## Assigned task
Please write out the listing exactly, with nothing altered.

━━━ Dataset records ━━━

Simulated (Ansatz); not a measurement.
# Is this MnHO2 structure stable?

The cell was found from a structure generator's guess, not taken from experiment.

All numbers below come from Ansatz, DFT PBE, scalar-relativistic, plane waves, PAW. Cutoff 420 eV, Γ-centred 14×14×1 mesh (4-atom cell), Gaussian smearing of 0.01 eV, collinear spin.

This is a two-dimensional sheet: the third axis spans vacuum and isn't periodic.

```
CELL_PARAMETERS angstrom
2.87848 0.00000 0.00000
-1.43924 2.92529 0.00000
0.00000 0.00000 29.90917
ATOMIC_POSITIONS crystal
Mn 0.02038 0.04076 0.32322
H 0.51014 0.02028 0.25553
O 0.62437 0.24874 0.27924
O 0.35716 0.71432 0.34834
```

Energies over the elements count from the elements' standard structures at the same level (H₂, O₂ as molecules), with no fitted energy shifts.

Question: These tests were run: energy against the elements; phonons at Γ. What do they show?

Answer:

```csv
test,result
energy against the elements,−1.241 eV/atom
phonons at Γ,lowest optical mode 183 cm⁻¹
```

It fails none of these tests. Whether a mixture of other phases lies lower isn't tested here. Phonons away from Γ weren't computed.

━━━

## Your solution
Simulated (Ansatz); not a measurement.
# Is this MnHO2 structure stable?

The cell was found from a structure generator's guess, not taken from experiment.

All numbers below come from Ansatz, DFT PBE, scalar-relativistic, plane waves, PAW. Cutoff 420 eV, Γ-centred 14×14×1 mesh (4-atom cell), Gaussian smearing of 0.01 eV, collinear spin.

This is a two-dimensional sheet: the third axis spans vacuum and isn't periodic.

```
CELL_PARAMETERS angstrom
2.87848 0.00000 0.00000
-1.43924 2.92529 0.00000
0.00000 0.00000 29.90917
ATOMIC_POSITIONS crystal
Mn 0.02038 0.04076 0.32322
H 0.51014 0.02028 0.25553
O 0.62437 0.24874 0.27924
O 0.35716 0.71432 0.34834
```

Energies over the elements count from the elements' standard structures at the same level (H₂, O₂ as molecules), with no fitted energy shifts.

Question: These tests were run: energy against the elements; phonons at Γ. What do they show?

Answer:

```csv
test,result
energy against the elements,−1.241 eV/atom
phonons at Γ,lowest optical mode 183 cm⁻¹
```

It fails none of these tests. Whether a mixture of other phases lies lower isn't tested here. Phonons away from Γ weren't computed.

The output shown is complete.